SUPPLIED MATERIAL>
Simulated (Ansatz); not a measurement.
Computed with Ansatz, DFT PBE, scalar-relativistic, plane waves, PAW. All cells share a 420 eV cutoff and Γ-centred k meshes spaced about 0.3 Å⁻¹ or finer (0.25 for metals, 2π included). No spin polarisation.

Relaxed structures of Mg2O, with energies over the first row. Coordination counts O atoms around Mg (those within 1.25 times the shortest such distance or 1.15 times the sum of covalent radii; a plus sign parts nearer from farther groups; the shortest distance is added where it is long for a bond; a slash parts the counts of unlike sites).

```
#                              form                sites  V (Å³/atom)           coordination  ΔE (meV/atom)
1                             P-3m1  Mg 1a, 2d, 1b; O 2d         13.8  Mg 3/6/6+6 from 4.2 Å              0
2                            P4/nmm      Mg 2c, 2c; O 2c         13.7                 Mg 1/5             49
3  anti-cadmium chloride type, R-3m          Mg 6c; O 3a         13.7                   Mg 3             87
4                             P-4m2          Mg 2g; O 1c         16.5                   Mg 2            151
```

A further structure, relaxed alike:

ASSIGNED TASK>
Quote the listing above from its first line to the line with "Computed with Ansatz, DFT", inclusive, and add nothing.

REPLY>
Simulated (Ansatz); not a measurement.
Computed with Ansatz, DFT PBE, scalar-relativistic, plane waves, PAW. All cells share a 420 eV cutoff and Γ-centred k meshes spaced about 0.3 Å⁻¹ or finer (0.25 for metals, 2π included). No spin polarisation.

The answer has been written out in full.